### Data supplied
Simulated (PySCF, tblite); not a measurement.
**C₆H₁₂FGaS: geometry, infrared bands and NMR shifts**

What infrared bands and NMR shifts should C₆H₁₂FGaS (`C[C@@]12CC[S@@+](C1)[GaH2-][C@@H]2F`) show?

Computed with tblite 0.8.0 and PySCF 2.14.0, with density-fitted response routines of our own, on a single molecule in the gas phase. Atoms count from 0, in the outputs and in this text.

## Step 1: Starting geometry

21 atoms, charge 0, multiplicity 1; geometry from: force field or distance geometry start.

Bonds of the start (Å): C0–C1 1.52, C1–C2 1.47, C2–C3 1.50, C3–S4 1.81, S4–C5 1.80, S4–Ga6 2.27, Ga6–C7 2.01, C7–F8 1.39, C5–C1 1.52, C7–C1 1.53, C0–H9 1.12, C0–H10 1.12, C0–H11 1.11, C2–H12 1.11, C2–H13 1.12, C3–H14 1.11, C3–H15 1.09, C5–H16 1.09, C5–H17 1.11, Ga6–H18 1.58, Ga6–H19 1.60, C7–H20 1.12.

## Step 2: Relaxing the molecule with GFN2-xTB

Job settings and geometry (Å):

### Activity
Repeat the material word for word from its opening line up to and including the line containing "## Step 1: Starting geometry".

### Your solution
Simulated (PySCF, tblite); not a measurement.
**C₆H₁₂FGaS: geometry, infrared bands and NMR shifts**

What infrared bands and NMR shifts should C₆H₁₂FGaS (`C[C@@]12CC[S@@+](C1)[GaH2-][C@@H]2F`) show?

Computed with tblite 0.8.0 and PySCF 2.14.0, with density-fitted response routines of our own, on a single molecule in the gas phase. Atoms count from 0, in the outputs and in this text.

## Step 1: Starting geometry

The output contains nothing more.